------------------------------
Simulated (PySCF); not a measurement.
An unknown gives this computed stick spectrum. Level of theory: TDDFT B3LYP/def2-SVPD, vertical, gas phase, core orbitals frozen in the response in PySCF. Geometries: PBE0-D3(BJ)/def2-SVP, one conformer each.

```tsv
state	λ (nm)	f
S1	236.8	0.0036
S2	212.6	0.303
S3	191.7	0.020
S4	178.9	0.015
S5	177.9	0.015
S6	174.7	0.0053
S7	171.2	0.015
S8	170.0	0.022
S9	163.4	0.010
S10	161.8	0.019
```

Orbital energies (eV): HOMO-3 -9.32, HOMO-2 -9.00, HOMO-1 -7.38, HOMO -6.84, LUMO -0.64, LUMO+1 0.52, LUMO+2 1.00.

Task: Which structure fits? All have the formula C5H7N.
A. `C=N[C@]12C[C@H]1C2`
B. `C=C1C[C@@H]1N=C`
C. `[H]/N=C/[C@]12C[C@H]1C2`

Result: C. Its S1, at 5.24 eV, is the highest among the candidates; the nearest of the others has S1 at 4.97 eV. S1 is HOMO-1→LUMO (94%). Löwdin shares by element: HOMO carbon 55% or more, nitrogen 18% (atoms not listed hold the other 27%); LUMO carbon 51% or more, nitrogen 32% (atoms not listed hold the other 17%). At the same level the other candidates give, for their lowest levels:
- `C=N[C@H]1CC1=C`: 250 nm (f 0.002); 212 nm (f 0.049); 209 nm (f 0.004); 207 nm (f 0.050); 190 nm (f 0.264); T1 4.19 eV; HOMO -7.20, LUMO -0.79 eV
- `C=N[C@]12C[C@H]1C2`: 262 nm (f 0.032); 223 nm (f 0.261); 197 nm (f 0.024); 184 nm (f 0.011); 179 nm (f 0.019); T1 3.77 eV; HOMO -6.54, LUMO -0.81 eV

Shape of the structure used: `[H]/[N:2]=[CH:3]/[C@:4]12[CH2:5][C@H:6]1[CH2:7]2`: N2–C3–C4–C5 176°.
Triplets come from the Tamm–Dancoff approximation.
------------------------------

Your output is to be the lines of the listing, exact and complete, starting at the first and ending with the line that contains "Result: C. Its".

**RESPONSE**
Simulated (PySCF); not a measurement.
An unknown gives this computed stick spectrum. Level of theory: TDDFT B3LYP/def2-SVPD, vertical, gas phase, core orbitals frozen in the response in PySCF. Geometries: PBE0-D3(BJ)/def2-SVP, one conformer each.

```tsv
state	λ (nm)	f
S1	236.8	0.0036
S2	212.6	0.303
S3	191.7	0.020
S4	178.9	0.015
S5	177.9	0.015
S6	174.7	0.0053
S7	171.2	0.015
S8	170.0	0.022
S9	163.4	0.010
S10	161.8	0.019
```

Orbital energies (eV): HOMO-3 -9.32, HOMO-2 -9.00, HOMO-1 -7.38, HOMO -6.84, LUMO -0.64, LUMO+1 0.52, LUMO+2 1.00.

Task: Which structure fits? All have the formula C5H7N.
A. `C=N[C@]12C[C@H]1C2`
B. `C=C1C[C@@H]1N=C`
C. `[H]/N=C/[C@]12C[C@H]1C2`

Result: C. Its S1, at 5.24 eV, is the highest among the candidates; the nearest of the others has S1 at 4.97 eV. S1 is HOMO-1→LUMO (94%). Löwdin shares by element: HOMO carbon 55% or more, nitrogen 18% (atoms not listed hold the other 27%); LUMO carbon 51% or more, nitrogen 32% (atoms not listed hold the other 17%). At the same level the other candidates give, for their lowest levels:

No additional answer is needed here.